=== Work request ===
Give back every entry below, unchanged.

━━━━━ Raw data ━━━━━

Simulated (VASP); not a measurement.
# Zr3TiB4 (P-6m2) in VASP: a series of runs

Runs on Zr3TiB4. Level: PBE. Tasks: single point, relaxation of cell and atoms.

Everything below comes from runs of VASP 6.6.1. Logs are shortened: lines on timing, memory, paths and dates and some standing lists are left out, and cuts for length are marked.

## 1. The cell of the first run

━━━━━

=== Written answer ===
Simulated (VASP); not a measurement.
# Zr3TiB4 (P-6m2) in VASP: a series of runs

Runs on Zr3TiB4. Level: PBE. Tasks: single point, relaxation of cell and atoms.

Everything below comes from runs of VASP 6.6.1. Logs are shortened: lines on timing, memory, paths and dates and some standing lists are left out, and cuts for length are marked.

## 1. The cell of the first run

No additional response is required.